> [Required action]: Would you repeat the whole listing exactly?

Segment Start: Listed entries
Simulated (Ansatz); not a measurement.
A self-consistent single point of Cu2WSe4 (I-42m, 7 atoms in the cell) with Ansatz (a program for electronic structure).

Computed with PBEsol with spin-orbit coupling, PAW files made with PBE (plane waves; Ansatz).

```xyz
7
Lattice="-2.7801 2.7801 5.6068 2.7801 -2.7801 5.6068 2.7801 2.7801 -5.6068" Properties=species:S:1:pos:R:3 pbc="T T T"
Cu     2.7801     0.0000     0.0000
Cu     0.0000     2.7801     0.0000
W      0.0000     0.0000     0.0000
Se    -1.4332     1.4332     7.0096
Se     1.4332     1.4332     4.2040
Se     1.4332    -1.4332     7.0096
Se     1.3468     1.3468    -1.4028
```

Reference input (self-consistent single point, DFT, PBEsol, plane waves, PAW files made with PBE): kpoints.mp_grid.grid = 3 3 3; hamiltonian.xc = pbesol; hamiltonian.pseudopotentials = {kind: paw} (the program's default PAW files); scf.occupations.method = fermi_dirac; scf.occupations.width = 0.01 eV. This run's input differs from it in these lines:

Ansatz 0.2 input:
Segment End: Listed entries

> [Written answer]:
Simulated (Ansatz); not a measurement.
A self-consistent single point of Cu2WSe4 (I-42m, 7 atoms in the cell) with Ansatz (a program for electronic structure).

Computed with PBEsol with spin-orbit coupling, PAW files made with PBE (plane waves; Ansatz).

```xyz
7
Lattice="-2.7801 2.7801 5.6068 2.7801 -2.7801 5.6068 2.7801 2.7801 -5.6068" Properties=species:S:1:pos:R:3 pbc="T T T"
Cu     2.7801     0.0000     0.0000
Cu     0.0000     2.7801     0.0000
W      0.0000     0.0000     0.0000
Se    -1.4332     1.4332     7.0096
Se     1.4332     1.4332     4.2040
Se     1.4332    -1.4332     7.0096
Se     1.3468     1.3468    -1.4028
```

Reference input (self-consistent single point, DFT, PBEsol, plane waves, PAW files made with PBE): kpoints.mp_grid.grid = 3 3 3; hamiltonian.xc = pbesol; hamiltonian.pseudopotentials = {kind: paw} (the program's default PAW files); scf.occupations.method = fermi_dirac; scf.occupations.width = 0.01 eV. This run's input differs from it in these lines:

Ansatz 0.2 input:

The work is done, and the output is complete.